REQUIREMENT » Please transcribe the data exactly, with nothing left out.

LISTED ENTRIES »
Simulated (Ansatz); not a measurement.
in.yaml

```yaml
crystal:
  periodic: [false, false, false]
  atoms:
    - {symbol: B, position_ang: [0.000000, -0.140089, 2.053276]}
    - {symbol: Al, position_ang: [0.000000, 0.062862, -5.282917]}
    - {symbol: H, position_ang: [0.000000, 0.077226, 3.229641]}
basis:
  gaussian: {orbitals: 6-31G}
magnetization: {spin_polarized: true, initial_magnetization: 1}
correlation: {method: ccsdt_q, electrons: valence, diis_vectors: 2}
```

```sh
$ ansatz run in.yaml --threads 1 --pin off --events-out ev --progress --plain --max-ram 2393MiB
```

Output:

SOLUTION »
Simulated (Ansatz); not a measurement.
in.yaml

```yaml
crystal:
  periodic: [false, false, false]
  atoms:
    - {symbol: B, position_ang: [0.000000, -0.140089, 2.053276]}
    - {symbol: Al, position_ang: [0.000000, 0.062862, -5.282917]}
    - {symbol: H, position_ang: [0.000000, 0.077226, 3.229641]}
basis:
  gaussian: {orbitals: 6-31G}
magnetization: {spin_polarized: true, initial_magnetization: 1}
correlation: {method: ccsdt_q, electrons: valence, diis_vectors: 2}
```

```sh
$ ansatz run in.yaml --threads 1 --pin off --events-out ev --progress --plain --max-ram 2393MiB
```

Output:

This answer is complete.